....

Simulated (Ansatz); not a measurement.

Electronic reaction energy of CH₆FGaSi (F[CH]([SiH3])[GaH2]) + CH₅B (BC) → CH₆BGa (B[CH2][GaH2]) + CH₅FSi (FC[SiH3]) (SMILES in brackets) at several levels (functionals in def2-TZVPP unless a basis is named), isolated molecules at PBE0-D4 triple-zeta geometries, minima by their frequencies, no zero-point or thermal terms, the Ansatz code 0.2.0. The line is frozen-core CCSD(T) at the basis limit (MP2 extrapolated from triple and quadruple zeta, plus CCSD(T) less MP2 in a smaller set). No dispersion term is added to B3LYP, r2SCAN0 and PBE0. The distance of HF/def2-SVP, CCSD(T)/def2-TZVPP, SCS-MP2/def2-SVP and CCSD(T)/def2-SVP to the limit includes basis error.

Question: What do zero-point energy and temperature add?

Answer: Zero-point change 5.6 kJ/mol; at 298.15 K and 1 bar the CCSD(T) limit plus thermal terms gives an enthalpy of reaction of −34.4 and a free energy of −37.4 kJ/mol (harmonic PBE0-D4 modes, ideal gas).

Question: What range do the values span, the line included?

....

**TASK ITEM:**
What is needed is a verbatim copy of every line in the records above from the one containing "Question: What do" down to the one containing "Answer: Zero-point change", both included, and nothing more.

**TASK RESULT:**
Question: What do zero-point energy and temperature add?

Answer: Zero-point change 5.6 kJ/mol; at 298.15 K and 1 bar the CCSD(T) limit plus thermal terms gives an enthalpy of reaction of −34.4 and a free energy of −37.4 kJ/mol (harmonic PBE0-D4 modes, ideal gas).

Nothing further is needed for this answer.